# [WORK INSTRUCTION]
Each record listed below is to be output exactly as written.

# [SUPPLIED MATERIAL]
==*==

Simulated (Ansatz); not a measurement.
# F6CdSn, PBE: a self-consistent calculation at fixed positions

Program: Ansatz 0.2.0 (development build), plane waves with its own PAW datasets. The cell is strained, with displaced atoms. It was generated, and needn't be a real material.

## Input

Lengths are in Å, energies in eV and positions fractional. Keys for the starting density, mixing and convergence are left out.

==*==

# [ANSWER SECTION]
Simulated (Ansatz); not a measurement.
# F6CdSn, PBE: a self-consistent calculation at fixed positions

Program: Ansatz 0.2.0 (development build), plane waves with its own PAW datasets. The cell is strained, with displaced atoms. It was generated, and needn't be a real material.

## Input

Lengths are in Å, energies in eV and positions fractional. Keys for the starting density, mixing and convergence are left out.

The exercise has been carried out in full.